EXERCISE » Print, exactly as they stand, the lines from the start of the listing to the line containing "# LiRhF5, r2SCAN", inclusive.

SOURCE DATA »
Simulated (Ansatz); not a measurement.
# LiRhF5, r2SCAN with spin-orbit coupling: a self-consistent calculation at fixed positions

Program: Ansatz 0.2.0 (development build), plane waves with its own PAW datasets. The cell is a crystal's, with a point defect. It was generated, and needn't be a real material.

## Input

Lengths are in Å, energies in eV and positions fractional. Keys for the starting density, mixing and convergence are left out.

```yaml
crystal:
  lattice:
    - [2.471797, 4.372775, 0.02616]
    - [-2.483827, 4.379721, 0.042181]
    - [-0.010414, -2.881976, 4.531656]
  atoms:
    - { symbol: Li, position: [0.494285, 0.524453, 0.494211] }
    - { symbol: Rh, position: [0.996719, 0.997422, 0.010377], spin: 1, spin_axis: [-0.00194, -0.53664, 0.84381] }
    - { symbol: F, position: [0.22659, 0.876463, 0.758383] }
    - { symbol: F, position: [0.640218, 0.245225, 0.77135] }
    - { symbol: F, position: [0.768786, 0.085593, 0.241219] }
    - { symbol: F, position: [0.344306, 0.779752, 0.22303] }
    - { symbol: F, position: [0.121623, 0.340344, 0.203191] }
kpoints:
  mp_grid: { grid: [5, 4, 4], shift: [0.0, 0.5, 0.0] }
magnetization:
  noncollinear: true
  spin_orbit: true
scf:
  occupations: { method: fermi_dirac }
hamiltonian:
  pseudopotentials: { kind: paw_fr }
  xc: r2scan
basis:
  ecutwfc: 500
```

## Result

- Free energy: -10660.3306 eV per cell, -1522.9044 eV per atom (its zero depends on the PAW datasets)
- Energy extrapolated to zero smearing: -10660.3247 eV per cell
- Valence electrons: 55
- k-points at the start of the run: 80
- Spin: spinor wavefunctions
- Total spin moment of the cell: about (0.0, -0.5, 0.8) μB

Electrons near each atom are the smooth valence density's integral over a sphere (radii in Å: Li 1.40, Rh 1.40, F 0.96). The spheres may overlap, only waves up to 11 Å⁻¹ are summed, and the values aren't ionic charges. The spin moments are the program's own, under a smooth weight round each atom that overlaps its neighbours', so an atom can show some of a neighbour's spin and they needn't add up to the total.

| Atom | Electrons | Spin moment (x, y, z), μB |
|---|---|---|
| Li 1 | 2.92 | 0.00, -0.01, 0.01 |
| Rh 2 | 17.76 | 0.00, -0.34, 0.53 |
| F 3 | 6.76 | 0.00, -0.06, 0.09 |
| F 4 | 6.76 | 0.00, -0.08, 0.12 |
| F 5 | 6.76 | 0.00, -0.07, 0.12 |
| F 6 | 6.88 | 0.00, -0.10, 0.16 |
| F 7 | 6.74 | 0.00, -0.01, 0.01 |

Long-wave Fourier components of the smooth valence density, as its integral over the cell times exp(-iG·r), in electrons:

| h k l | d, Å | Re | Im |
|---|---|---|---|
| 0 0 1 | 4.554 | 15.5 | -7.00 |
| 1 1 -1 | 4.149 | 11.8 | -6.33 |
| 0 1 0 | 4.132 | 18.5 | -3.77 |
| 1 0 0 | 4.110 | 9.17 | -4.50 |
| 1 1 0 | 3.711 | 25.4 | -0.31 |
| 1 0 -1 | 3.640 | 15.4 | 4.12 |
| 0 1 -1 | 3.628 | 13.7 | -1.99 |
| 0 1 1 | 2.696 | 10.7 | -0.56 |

ANSWER SECTION »
Simulated (Ansatz); not a measurement.
# LiRhF5, r2SCAN with spin-orbit coupling: a self-consistent calculation at fixed positions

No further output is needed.